● **Source material**:
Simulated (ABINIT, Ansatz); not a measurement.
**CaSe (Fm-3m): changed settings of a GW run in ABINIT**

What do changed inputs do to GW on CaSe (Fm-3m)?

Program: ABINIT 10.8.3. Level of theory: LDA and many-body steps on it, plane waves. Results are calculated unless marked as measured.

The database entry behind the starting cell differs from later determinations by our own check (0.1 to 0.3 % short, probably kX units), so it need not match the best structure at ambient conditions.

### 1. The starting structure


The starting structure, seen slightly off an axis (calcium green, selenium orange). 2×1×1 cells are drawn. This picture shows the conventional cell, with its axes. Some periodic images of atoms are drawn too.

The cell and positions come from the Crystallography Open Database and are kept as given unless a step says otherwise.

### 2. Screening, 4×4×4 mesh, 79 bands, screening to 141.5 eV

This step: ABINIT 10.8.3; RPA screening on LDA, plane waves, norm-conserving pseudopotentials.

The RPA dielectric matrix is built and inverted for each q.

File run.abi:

● **Task item**:
Take each line of the listing above and set it down again exactly.

● **Task answer**:
Simulated (ABINIT, Ansatz); not a measurement.
**CaSe (Fm-3m): changed settings of a GW run in ABINIT**

What do changed inputs do to GW on CaSe (Fm-3m)?

Program: ABINIT 10.8.3. Level of theory: LDA and many-body steps on it, plane waves. Results are calculated unless marked as measured.

The database entry behind the starting cell differs from later determinations by our own check (0.1 to 0.3 % short, probably kX units), so it need not match the best structure at ambient conditions.

### 1. The starting structure


The starting structure, seen slightly off an axis (calcium green, selenium orange). 2×1×1 cells are drawn. This picture shows the conventional cell, with its axes. Some periodic images of atoms are drawn too.

The cell and positions come from the Crystallography Open Database and are kept as given unless a step says otherwise.

### 2. Screening, 4×4×4 mesh, 79 bands, screening to 141.5 eV

This step: ABINIT 10.8.3; RPA screening on LDA, plane waves, norm-conserving pseudopotentials.

The RPA dielectric matrix is built and inverted for each q.

File run.abi:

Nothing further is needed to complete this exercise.